**Activity:**
A verbatim transcript of the lines below, starting at the first and ending with the one that holds "Question: Is it stable, and against what?", is what should be produced.

────
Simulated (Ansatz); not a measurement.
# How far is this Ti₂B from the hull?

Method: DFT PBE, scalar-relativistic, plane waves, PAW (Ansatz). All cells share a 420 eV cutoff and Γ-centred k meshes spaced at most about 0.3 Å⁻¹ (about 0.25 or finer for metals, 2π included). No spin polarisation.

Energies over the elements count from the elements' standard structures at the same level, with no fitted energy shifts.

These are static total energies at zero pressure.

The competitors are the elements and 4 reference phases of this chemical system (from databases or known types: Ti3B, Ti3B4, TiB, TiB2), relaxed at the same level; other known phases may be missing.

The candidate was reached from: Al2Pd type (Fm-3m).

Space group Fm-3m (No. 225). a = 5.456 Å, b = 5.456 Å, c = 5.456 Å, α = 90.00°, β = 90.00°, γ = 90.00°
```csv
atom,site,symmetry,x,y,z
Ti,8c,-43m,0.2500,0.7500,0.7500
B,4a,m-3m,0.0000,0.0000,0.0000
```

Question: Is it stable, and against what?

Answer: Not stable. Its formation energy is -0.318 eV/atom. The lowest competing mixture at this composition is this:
────

**Written answer:**
Simulated (Ansatz); not a measurement.
# How far is this Ti₂B from the hull?

Method: DFT PBE, scalar-relativistic, plane waves, PAW (Ansatz). All cells share a 420 eV cutoff and Γ-centred k meshes spaced at most about 0.3 Å⁻¹ (about 0.25 or finer for metals, 2π included). No spin polarisation.

Energies over the elements count from the elements' standard structures at the same level, with no fitted energy shifts.

These are static total energies at zero pressure.

The competitors are the elements and 4 reference phases of this chemical system (from databases or known types: Ti3B, Ti3B4, TiB, TiB2), relaxed at the same level; other known phases may be missing.

The candidate was reached from: Al2Pd type (Fm-3m).

Space group Fm-3m (No. 225). a = 5.456 Å, b = 5.456 Å, c = 5.456 Å, α = 90.00°, β = 90.00°, γ = 90.00°
```csv
atom,site,symmetry,x,y,z
Ti,8c,-43m,0.2500,0.7500,0.7500
B,4a,m-3m,0.0000,0.0000,0.0000
```

Question: Is it stable, and against what?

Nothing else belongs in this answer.